__WORK ITEM__
Each line of the data below must be reproduced without any change.

------------------------

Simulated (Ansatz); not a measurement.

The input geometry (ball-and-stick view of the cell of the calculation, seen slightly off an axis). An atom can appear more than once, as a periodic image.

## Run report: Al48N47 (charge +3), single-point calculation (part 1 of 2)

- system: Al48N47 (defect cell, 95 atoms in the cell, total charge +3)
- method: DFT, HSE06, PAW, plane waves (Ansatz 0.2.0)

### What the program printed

------------------------

__ANSWER BOX__
Simulated (Ansatz); not a measurement.

The input geometry (ball-and-stick view of the cell of the calculation, seen slightly off an axis). An atom can appear more than once, as a periodic image.

## Run report: Al48N47 (charge +3), single-point calculation (part 1 of 2)

- system: Al48N47 (defect cell, 95 atoms in the cell, total charge +3)
- method: DFT, HSE06, PAW, plane waves (Ansatz 0.2.0)

### What the program printed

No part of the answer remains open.